========================

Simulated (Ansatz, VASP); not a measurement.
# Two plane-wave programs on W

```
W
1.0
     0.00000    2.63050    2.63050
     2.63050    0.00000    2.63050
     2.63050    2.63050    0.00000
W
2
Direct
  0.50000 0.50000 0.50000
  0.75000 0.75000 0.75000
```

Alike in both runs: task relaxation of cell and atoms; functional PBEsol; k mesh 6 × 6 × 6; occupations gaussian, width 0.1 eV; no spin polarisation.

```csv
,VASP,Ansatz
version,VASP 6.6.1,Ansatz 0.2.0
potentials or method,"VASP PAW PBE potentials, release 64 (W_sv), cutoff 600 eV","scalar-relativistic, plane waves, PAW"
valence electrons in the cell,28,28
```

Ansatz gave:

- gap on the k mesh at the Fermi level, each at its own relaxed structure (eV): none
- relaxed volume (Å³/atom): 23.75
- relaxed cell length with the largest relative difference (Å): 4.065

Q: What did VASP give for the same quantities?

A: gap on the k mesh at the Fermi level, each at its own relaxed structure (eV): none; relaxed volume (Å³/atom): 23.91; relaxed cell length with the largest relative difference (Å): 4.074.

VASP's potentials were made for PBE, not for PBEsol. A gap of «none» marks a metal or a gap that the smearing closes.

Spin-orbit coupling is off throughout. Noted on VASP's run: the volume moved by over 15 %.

========================

WORK REQUEST – Reproduce the records above exactly, from the first line to the line that holds "VASP's potentials were", inclusive, and omit everything after it.

RESPONSE –
Simulated (Ansatz, VASP); not a measurement.
# Two plane-wave programs on W

```
W
1.0
     0.00000    2.63050    2.63050
     2.63050    0.00000    2.63050
     2.63050    2.63050    0.00000
W
2
Direct
  0.50000 0.50000 0.50000
  0.75000 0.75000 0.75000
```

Alike in both runs: task relaxation of cell and atoms; functional PBEsol; k mesh 6 × 6 × 6; occupations gaussian, width 0.1 eV; no spin polarisation.

```csv
,VASP,Ansatz
version,VASP 6.6.1,Ansatz 0.2.0
potentials or method,"VASP PAW PBE potentials, release 64 (W_sv), cutoff 600 eV","scalar-relativistic, plane waves, PAW"
valence electrons in the cell,28,28
```

Ansatz gave:

- gap on the k mesh at the Fermi level, each at its own relaxed structure (eV): none
- relaxed volume (Å³/atom): 23.75
- relaxed cell length with the largest relative difference (Å): 4.065

Q: What did VASP give for the same quantities?

A: gap on the k mesh at the Fermi level, each at its own relaxed structure (eV): none; relaxed volume (Å³/atom): 23.91; relaxed cell length with the largest relative difference (Å): 4.074.

VASP's potentials were made for PBE, not for PBEsol. A gap of «none» marks a metal or a gap that the smearing closes.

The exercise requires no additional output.